- REQUIREMENT: Nothing after the line containing "So far. Step" belongs in the answer; write out exactly every line from the start of the material up to it, including it.

- GIVEN RECORDS:
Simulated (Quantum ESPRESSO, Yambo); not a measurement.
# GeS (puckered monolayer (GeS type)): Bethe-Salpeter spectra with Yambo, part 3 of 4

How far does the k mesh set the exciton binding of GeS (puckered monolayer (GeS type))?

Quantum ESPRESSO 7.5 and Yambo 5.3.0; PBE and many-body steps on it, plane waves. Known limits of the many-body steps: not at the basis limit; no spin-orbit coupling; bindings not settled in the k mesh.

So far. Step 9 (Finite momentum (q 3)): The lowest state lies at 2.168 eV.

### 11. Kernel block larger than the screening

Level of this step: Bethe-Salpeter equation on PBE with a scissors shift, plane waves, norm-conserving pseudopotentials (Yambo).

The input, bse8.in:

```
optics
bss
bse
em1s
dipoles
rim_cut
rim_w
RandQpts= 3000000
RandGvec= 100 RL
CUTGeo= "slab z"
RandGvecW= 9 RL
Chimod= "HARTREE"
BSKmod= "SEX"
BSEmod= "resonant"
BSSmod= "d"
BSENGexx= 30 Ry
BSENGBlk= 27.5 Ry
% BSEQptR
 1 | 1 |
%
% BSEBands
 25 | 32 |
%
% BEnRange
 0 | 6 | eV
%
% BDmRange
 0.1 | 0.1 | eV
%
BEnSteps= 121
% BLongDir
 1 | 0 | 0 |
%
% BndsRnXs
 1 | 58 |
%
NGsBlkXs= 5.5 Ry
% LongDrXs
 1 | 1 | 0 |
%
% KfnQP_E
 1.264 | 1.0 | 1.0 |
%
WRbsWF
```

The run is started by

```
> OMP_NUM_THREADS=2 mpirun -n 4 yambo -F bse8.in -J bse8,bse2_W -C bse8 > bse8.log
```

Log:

- TASK ANSWER:
Simulated (Quantum ESPRESSO, Yambo); not a measurement.
# GeS (puckered monolayer (GeS type)): Bethe-Salpeter spectra with Yambo, part 3 of 4

How far does the k mesh set the exciton binding of GeS (puckered monolayer (GeS type))?

Quantum ESPRESSO 7.5 and Yambo 5.3.0; PBE and many-body steps on it, plane waves. Known limits of the many-body steps: not at the basis limit; no spin-orbit coupling; bindings not settled in the k mesh.

So far. Step 9 (Finite momentum (q 3)): The lowest state lies at 2.168 eV.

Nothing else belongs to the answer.